◆ **Task item**: Repeat word for word every line of the data below, from the first through the line containing "Question: What does", and stop there.

◆ **Listed records**:
_ _ _ _ _ _ _
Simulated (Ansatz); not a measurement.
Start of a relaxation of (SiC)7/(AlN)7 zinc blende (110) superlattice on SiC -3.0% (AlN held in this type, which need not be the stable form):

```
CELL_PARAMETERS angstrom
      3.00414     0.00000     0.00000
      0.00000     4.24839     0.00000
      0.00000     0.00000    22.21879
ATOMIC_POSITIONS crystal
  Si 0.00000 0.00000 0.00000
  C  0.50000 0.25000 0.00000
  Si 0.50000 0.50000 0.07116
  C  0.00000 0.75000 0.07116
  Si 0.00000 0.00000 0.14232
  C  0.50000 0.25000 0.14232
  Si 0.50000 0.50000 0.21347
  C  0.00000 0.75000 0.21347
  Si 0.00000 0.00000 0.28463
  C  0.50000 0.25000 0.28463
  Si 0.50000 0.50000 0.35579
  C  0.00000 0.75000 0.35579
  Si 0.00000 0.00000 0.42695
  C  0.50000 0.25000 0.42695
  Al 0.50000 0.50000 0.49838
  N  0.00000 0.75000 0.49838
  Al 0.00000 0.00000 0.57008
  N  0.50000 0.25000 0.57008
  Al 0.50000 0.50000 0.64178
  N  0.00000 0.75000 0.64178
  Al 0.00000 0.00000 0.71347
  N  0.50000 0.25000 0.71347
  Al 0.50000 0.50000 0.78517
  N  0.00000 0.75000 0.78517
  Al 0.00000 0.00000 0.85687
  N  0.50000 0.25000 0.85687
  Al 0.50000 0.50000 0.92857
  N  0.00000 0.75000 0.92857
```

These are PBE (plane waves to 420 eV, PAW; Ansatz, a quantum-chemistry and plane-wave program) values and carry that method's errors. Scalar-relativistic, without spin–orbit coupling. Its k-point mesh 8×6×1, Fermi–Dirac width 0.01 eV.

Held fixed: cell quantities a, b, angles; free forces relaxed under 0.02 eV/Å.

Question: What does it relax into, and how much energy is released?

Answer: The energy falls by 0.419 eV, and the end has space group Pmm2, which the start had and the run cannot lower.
_ _ _ _ _ _ _

◆ **Exercise response**:
Simulated (Ansatz); not a measurement.
Start of a relaxation of (SiC)7/(AlN)7 zinc blende (110) superlattice on SiC -3.0% (AlN held in this type, which need not be the stable form):

```
CELL_PARAMETERS angstrom
      3.00414     0.00000     0.00000
      0.00000     4.24839     0.00000
      0.00000     0.00000    22.21879
ATOMIC_POSITIONS crystal
  Si 0.00000 0.00000 0.00000
  C  0.50000 0.25000 0.00000
  Si 0.50000 0.50000 0.07116
  C  0.00000 0.75000 0.07116
  Si 0.00000 0.00000 0.14232
  C  0.50000 0.25000 0.14232
  Si 0.50000 0.50000 0.21347
  C  0.00000 0.75000 0.21347
  Si 0.00000 0.00000 0.28463
  C  0.50000 0.25000 0.28463
  Si 0.50000 0.50000 0.35579
  C  0.00000 0.75000 0.35579
  Si 0.00000 0.00000 0.42695
  C  0.50000 0.25000 0.42695
  Al 0.50000 0.50000 0.49838
  N  0.00000 0.75000 0.49838
  Al 0.00000 0.00000 0.57008
  N  0.50000 0.25000 0.57008
  Al 0.50000 0.50000 0.64178
  N  0.00000 0.75000 0.64178
  Al 0.00000 0.00000 0.71347
  N  0.50000 0.25000 0.71347
  Al 0.50000 0.50000 0.78517
  N  0.00000 0.75000 0.78517
  Al 0.00000 0.00000 0.85687
  N  0.50000 0.25000 0.85687
  Al 0.50000 0.50000 0.92857
  N  0.00000 0.75000 0.92857
```

These are PBE (plane waves to 420 eV, PAW; Ansatz, a quantum-chemistry and plane-wave program) values and carry that method's errors. Scalar-relativistic, without spin–orbit coupling. Its k-point mesh 8×6×1, Fermi–Dirac width 0.01 eV.

Held fixed: cell quantities a, b, angles; free forces relaxed under 0.02 eV/Å.

Question: What does it relax into, and how much energy is released?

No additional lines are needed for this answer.